(Exercise) Reproduce all of the records exactly.

(Data extract)
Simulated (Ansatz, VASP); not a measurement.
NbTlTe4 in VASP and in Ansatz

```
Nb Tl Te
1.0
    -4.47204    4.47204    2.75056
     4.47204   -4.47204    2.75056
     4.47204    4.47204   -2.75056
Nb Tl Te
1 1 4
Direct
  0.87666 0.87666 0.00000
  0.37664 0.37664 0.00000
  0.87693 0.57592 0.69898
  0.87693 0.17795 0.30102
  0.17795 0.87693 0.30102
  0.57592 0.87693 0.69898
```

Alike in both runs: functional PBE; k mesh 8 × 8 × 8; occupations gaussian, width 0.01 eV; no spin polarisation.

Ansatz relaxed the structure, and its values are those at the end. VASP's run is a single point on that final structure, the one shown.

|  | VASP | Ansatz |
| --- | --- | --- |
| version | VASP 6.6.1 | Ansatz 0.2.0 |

(Task solution)
Simulated (Ansatz, VASP); not a measurement.
NbTlTe4 in VASP and in Ansatz

```
Nb Tl Te
1.0
    -4.47204    4.47204    2.75056
     4.47204   -4.47204    2.75056
     4.47204    4.47204   -2.75056
Nb Tl Te
1 1 4
Direct
  0.87666 0.87666 0.00000
  0.37664 0.37664 0.00000
  0.87693 0.57592 0.69898
  0.87693 0.17795 0.30102
  0.17795 0.87693 0.30102
  0.57592 0.87693 0.69898
```

Alike in both runs: functional PBE; k mesh 8 × 8 × 8; occupations gaussian, width 0.01 eV; no spin polarisation.

Ansatz relaxed the structure, and its values are those at the end. VASP's run is a single point on that final structure, the one shown.

|  | VASP | Ansatz |
| --- | --- | --- |
| version | VASP 6.6.1 | Ansatz 0.2.0 |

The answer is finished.